**RECORDS SHOWN**:
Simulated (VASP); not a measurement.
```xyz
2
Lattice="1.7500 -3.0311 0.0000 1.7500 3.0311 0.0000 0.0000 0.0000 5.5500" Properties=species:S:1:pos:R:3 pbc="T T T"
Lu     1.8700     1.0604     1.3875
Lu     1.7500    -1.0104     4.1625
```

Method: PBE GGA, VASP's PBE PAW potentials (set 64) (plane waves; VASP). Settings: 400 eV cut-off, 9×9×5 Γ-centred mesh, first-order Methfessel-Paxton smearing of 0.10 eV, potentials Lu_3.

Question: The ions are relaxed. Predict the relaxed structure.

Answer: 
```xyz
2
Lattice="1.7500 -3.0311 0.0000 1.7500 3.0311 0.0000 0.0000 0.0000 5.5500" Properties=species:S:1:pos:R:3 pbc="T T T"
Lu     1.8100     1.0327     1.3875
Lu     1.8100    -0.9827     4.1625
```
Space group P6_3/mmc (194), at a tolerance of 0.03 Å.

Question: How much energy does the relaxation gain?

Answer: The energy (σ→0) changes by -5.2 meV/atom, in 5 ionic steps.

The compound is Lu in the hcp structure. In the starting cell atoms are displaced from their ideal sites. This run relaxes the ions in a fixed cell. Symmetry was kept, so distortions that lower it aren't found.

**ACTIVITY**:
Quote every line of the records above, from the first down to the one holding "Answer: The energy", exactly as written.

**ANSWER BOX**:
Simulated (VASP); not a measurement.
```xyz
2
Lattice="1.7500 -3.0311 0.0000 1.7500 3.0311 0.0000 0.0000 0.0000 5.5500" Properties=species:S:1:pos:R:3 pbc="T T T"
Lu     1.8700     1.0604     1.3875
Lu     1.7500    -1.0104     4.1625
```

Method: PBE GGA, VASP's PBE PAW potentials (set 64) (plane waves; VASP). Settings: 400 eV cut-off, 9×9×5 Γ-centred mesh, first-order Methfessel-Paxton smearing of 0.10 eV, potentials Lu_3.

Question: The ions are relaxed. Predict the relaxed structure.

Answer: 
```xyz
2
Lattice="1.7500 -3.0311 0.0000 1.7500 3.0311 0.0000 0.0000 0.0000 5.5500" Properties=species:S:1:pos:R:3 pbc="T T T"
Lu     1.8100     1.0327     1.3875
Lu     1.8100    -0.9827     4.1625
```
Space group P6_3/mmc (194), at a tolerance of 0.03 Å.

Question: How much energy does the relaxation gain?

Answer: The energy (σ→0) changes by -5.2 meV/atom, in 5 ionic steps.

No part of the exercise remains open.